■ Action item:
Nothing but the lines from the top of the following entries through the line with "Atoms are numbered in the order listed." should be printed, exactly as they are.

- - - - -

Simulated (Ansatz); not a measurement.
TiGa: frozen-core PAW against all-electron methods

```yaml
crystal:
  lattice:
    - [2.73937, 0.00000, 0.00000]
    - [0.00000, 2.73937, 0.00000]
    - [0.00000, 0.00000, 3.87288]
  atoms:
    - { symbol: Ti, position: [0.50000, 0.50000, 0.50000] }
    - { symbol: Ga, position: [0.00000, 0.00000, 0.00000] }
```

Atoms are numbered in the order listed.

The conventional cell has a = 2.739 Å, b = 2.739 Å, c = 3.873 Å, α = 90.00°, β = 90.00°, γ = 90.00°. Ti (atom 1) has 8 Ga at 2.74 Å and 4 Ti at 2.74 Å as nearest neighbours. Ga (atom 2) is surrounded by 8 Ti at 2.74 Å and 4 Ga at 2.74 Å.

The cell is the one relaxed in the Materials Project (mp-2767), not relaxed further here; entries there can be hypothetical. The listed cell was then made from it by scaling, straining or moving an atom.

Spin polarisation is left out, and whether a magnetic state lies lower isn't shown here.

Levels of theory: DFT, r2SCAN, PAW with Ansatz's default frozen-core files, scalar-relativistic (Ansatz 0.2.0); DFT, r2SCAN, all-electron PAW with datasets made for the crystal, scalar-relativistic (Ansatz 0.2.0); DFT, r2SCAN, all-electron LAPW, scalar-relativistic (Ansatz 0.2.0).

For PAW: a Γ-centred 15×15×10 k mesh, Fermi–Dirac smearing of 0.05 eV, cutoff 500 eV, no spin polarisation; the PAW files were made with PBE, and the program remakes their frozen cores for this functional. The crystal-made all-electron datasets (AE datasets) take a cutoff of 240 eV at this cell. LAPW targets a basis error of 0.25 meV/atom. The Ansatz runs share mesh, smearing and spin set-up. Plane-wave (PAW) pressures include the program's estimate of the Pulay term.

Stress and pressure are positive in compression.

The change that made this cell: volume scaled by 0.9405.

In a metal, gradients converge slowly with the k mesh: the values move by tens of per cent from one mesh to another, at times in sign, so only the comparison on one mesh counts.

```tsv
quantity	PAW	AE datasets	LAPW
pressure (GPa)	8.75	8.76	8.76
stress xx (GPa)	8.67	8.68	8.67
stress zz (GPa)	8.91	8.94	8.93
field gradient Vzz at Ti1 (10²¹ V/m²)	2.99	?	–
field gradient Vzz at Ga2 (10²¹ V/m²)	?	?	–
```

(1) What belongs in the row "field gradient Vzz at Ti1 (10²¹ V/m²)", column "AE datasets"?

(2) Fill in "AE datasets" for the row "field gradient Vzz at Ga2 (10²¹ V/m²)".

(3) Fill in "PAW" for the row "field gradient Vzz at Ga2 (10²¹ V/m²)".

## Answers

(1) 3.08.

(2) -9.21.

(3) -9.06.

- - - - -

■ Reply:
Simulated (Ansatz); not a measurement.
TiGa: frozen-core PAW against all-electron methods

```yaml
crystal:
  lattice:
    - [2.73937, 0.00000, 0.00000]
    - [0.00000, 2.73937, 0.00000]
    - [0.00000, 0.00000, 3.87288]
  atoms:
    - { symbol: Ti, position: [0.50000, 0.50000, 0.50000] }
    - { symbol: Ga, position: [0.00000, 0.00000, 0.00000] }
```

Atoms are numbered in the order listed.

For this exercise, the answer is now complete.